****************************************

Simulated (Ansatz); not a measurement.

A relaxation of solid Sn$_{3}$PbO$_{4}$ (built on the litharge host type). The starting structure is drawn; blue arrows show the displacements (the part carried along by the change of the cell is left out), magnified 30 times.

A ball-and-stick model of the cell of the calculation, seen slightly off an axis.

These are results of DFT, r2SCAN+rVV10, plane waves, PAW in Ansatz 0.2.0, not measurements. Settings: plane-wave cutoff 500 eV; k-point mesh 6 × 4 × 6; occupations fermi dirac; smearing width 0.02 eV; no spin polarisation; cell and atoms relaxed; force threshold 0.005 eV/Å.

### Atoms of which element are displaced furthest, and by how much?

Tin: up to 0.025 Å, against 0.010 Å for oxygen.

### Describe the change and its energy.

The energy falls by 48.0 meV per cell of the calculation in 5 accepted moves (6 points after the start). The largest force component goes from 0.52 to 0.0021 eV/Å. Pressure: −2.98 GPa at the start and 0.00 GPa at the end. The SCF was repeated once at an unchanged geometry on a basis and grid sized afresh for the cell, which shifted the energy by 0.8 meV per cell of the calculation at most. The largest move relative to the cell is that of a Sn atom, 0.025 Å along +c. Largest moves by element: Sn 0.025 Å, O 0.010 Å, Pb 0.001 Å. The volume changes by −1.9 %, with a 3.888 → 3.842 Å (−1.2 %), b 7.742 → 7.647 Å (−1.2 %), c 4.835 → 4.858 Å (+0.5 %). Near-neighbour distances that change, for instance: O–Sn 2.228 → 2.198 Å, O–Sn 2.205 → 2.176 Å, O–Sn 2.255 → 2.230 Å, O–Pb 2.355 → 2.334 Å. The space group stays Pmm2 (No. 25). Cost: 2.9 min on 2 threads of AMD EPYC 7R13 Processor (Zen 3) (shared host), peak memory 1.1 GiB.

****************************************

* **Action item**
Starting at the line above that contains "A relaxation of", repeat each line exactly up to and including the line that contains "### Describe the change and its energy.", and stop there.

* **Exercise solution**
A relaxation of solid Sn$_{3}$PbO$_{4}$ (built on the litharge host type). The starting structure is drawn; blue arrows show the displacements (the part carried along by the change of the cell is left out), magnified 30 times.

A ball-and-stick model of the cell of the calculation, seen slightly off an axis.

These are results of DFT, r2SCAN+rVV10, plane waves, PAW in Ansatz 0.2.0, not measurements. Settings: plane-wave cutoff 500 eV; k-point mesh 6 × 4 × 6; occupations fermi dirac; smearing width 0.02 eV; no spin polarisation; cell and atoms relaxed; force threshold 0.005 eV/Å.

### Atoms of which element are displaced furthest, and by how much?

Tin: up to 0.025 Å, against 0.010 Å for oxygen.

### Describe the change and its energy.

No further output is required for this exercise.